DATA EXCERPTS:
- Opening Delimiter -
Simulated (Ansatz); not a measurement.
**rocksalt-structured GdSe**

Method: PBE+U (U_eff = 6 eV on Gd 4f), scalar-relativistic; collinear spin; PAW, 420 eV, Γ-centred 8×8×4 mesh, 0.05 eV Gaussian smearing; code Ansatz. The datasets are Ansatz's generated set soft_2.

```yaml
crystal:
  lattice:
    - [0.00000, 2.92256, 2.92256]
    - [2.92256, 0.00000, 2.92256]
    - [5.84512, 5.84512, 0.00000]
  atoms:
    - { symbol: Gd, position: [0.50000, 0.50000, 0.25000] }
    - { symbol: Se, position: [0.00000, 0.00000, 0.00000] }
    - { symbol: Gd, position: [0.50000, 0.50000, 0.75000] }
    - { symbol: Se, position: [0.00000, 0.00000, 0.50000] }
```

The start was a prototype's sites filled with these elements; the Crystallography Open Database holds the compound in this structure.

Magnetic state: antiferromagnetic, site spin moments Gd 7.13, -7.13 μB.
- Closing Delimiter -

WORK ORDER: Could you return exactly the lines above from the line with "Method: PBE+U (U_eff" to the line with "The start was", both included, and nothing else?

EXERCISE OUTPUT:
Method: PBE+U (U_eff = 6 eV on Gd 4f), scalar-relativistic; collinear spin; PAW, 420 eV, Γ-centred 8×8×4 mesh, 0.05 eV Gaussian smearing; code Ansatz. The datasets are Ansatz's generated set soft_2.

```yaml
crystal:
  lattice:
    - [0.00000, 2.92256, 2.92256]
    - [2.92256, 0.00000, 2.92256]
    - [5.84512, 5.84512, 0.00000]
  atoms:
    - { symbol: Gd, position: [0.50000, 0.50000, 0.25000] }
    - { symbol: Se, position: [0.00000, 0.00000, 0.00000] }
    - { symbol: Gd, position: [0.50000, 0.50000, 0.75000] }
    - { symbol: Se, position: [0.00000, 0.00000, 0.50000] }
```

The start was a prototype's sites filled with these elements; the Crystallography Open Database holds the compound in this structure.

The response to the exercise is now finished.